══════════

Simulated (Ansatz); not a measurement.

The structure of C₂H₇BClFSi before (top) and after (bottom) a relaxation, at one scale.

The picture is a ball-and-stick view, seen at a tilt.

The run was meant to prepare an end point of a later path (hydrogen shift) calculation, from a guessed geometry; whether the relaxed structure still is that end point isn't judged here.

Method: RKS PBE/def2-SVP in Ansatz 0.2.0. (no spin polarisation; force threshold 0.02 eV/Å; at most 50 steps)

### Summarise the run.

══════════

[Work item] Every single record is to be set down again, unaltered.

[Task solution]
Simulated (Ansatz); not a measurement.

The structure of C₂H₇BClFSi before (top) and after (bottom) a relaxation, at one scale.

The picture is a ball-and-stick view, seen at a tilt.

The run was meant to prepare an end point of a later path (hydrogen shift) calculation, from a guessed geometry; whether the relaxed structure still is that end point isn't judged here.

Method: RKS PBE/def2-SVP in Ansatz 0.2.0. (no spin polarisation; force threshold 0.02 eV/Å; at most 50 steps)

### Summarise the run.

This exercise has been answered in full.